─── Given information
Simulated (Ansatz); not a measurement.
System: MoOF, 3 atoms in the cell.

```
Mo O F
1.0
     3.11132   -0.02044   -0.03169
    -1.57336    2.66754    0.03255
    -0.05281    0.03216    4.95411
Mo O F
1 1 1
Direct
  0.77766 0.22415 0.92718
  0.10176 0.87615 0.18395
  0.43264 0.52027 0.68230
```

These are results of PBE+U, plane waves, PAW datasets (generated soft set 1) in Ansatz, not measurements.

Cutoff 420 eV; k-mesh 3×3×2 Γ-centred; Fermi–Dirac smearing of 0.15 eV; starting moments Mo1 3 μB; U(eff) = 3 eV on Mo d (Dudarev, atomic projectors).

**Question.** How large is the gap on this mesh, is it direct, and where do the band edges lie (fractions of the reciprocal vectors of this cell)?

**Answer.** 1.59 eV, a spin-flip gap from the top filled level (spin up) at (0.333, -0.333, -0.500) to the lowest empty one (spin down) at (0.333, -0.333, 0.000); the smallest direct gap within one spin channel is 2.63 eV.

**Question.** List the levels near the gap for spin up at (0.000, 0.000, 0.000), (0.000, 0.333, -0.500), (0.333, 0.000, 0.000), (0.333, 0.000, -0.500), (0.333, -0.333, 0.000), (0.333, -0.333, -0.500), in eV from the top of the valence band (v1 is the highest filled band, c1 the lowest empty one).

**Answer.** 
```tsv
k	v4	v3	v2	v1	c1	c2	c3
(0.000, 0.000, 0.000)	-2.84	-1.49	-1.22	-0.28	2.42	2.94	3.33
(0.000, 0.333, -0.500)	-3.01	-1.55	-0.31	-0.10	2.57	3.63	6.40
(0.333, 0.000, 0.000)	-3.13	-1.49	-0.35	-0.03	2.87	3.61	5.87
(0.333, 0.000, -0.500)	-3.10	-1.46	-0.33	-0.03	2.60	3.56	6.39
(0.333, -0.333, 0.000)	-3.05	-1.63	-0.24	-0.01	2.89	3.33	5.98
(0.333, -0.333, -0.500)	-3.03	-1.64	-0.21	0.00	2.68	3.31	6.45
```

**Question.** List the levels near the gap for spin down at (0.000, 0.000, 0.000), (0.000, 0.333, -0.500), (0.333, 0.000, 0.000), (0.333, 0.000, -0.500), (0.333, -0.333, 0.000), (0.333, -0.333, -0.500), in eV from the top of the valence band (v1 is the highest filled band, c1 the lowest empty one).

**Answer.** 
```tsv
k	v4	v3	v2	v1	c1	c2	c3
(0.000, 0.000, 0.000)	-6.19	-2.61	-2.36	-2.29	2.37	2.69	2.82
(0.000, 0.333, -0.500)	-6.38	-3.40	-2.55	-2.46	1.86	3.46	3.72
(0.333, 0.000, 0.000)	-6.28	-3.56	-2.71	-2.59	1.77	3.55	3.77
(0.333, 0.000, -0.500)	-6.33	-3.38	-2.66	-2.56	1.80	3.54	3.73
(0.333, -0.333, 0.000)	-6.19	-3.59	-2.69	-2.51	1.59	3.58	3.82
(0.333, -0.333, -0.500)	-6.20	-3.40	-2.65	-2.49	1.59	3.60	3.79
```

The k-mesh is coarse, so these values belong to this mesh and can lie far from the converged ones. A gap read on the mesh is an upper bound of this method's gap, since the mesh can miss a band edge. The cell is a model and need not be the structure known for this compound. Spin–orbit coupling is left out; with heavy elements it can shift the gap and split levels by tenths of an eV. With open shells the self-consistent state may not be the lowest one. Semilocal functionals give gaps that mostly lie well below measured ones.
──────

*Work instruction*
Output only an exact transcription of the lines above from the one with "System: MoOF, 3 atoms in the cell." up to and including the one with "of this cell)?".

*Response box*
System: MoOF, 3 atoms in the cell.

```
Mo O F
1.0
     3.11132   -0.02044   -0.03169
    -1.57336    2.66754    0.03255
    -0.05281    0.03216    4.95411
Mo O F
1 1 1
Direct
  0.77766 0.22415 0.92718
  0.10176 0.87615 0.18395
  0.43264 0.52027 0.68230
```

These are results of PBE+U, plane waves, PAW datasets (generated soft set 1) in Ansatz, not measurements.

Cutoff 420 eV; k-mesh 3×3×2 Γ-centred; Fermi–Dirac smearing of 0.15 eV; starting moments Mo1 3 μB; U(eff) = 3 eV on Mo d (Dudarev, atomic projectors).

**Question.** How large is the gap on this mesh, is it direct, and where do the band edges lie (fractions of the reciprocal vectors of this cell)?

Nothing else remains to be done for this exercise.